Work instruction >> Only the lines from the beginning of the data below through the line containing "Functionals compared on" belong in the response, each copied exactly.

(Data for analysis begins)
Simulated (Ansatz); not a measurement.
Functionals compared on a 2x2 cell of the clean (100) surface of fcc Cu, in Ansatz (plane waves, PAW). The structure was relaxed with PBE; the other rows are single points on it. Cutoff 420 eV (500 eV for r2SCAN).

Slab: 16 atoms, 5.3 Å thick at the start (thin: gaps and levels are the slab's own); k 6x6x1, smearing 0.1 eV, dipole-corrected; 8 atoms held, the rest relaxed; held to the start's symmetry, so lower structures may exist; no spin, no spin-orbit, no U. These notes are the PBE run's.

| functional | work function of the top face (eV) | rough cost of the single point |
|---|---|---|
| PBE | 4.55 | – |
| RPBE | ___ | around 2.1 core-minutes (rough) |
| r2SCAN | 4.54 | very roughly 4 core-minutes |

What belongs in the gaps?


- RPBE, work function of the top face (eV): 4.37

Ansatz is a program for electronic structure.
(Data for analysis ends)

Response box >>
Simulated (Ansatz); not a measurement.
Functionals compared on a 2x2 cell of the clean (100) surface of fcc Cu, in Ansatz (plane waves, PAW). The structure was relaxed with PBE; the other rows are single points on it. Cutoff 420 eV (500 eV for r2SCAN).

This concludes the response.